[Start of section]

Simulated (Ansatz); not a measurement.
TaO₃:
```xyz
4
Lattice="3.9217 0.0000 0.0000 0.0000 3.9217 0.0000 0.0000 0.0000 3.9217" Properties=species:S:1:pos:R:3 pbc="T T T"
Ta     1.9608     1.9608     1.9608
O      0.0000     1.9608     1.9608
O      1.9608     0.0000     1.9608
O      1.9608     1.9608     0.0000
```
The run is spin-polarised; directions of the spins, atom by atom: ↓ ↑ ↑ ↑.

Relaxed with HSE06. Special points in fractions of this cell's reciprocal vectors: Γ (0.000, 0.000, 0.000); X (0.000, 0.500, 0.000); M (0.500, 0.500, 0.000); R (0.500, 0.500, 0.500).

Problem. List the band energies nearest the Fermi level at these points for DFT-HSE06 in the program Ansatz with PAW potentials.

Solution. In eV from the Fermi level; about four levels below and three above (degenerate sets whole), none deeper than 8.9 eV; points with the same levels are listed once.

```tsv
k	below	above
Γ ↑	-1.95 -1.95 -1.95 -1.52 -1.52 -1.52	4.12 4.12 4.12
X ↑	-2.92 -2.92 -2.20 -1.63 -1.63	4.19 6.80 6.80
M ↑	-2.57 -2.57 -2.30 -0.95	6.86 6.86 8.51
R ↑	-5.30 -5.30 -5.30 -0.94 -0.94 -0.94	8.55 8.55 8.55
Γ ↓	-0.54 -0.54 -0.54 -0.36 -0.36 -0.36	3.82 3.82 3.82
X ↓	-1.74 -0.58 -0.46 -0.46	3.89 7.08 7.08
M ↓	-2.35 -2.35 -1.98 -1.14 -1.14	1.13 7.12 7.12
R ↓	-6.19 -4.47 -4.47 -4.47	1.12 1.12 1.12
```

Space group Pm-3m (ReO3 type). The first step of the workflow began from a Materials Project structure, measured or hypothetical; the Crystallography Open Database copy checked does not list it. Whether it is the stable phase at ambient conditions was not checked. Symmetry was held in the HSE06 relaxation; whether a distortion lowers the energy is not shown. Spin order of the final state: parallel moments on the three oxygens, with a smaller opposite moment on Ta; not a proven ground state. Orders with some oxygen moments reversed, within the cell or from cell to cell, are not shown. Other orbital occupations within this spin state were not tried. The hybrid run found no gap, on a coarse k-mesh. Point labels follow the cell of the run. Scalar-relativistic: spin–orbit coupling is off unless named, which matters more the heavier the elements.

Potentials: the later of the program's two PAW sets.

[End of section]

From the records above, print exactly the lines that run from the line with "Problem. List the" to the line with "Space group Pm-3m", inclusive.

Problem. List the band energies nearest the Fermi level at these points for DFT-HSE06 in the program Ansatz with PAW potentials.

Solution. In eV from the Fermi level; about four levels below and three above (degenerate sets whole), none deeper than 8.9 eV; points with the same levels are listed once.

```tsv
k	below	above
Γ ↑	-1.95 -1.95 -1.95 -1.52 -1.52 -1.52	4.12 4.12 4.12
X ↑	-2.92 -2.92 -2.20 -1.63 -1.63	4.19 6.80 6.80
M ↑	-2.57 -2.57 -2.30 -0.95	6.86 6.86 8.51
R ↑	-5.30 -5.30 -5.30 -0.94 -0.94 -0.94	8.55 8.55 8.55
Γ ↓	-0.54 -0.54 -0.54 -0.36 -0.36 -0.36	3.82 3.82 3.82
X ↓	-1.74 -0.58 -0.46 -0.46	3.89 7.08 7.08
M ↓	-2.35 -2.35 -1.98 -1.14 -1.14	1.13 7.12 7.12
R ↓	-6.19 -4.47 -4.47 -4.47	1.12 1.12 1.12
```

Space group Pm-3m (ReO3 type). The first step of the workflow began from a Materials Project structure, measured or hypothetical; the Crystallography Open Database copy checked does not list it. Whether it is the stable phase at ambient conditions was not checked. Symmetry was held in the HSE06 relaxation; whether a distortion lowers the energy is not shown. Spin order of the final state: parallel moments on the three oxygens, with a smaller opposite moment on Ta; not a proven ground state. Orders with some oxygen moments reversed, within the cell or from cell to cell, are not shown. Other orbital occupations within this spin state were not tried. The hybrid run found no gap, on a coarse k-mesh. Point labels follow the cell of the run. Scalar-relativistic: spin–orbit coupling is off unless named, which matters more the heavier the elements.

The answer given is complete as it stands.